═══ Record extracts

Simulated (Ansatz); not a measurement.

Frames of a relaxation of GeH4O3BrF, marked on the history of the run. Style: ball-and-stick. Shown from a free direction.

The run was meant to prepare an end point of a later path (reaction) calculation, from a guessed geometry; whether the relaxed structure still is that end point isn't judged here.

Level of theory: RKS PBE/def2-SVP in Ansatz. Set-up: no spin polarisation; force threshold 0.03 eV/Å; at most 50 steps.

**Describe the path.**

══════

- **Assignment**: Exactly reproduce every line of the data above.

- **Task output**:
Simulated (Ansatz); not a measurement.

Frames of a relaxation of GeH4O3BrF, marked on the history of the run. Style: ball-and-stick. Shown from a free direction.

The run was meant to prepare an end point of a later path (reaction) calculation, from a guessed geometry; whether the relaxed structure still is that end point isn't judged here.

Level of theory: RKS PBE/def2-SVP in Ansatz. Set-up: no spin polarisation; force threshold 0.03 eV/Å; at most 50 steps.

**Describe the path.**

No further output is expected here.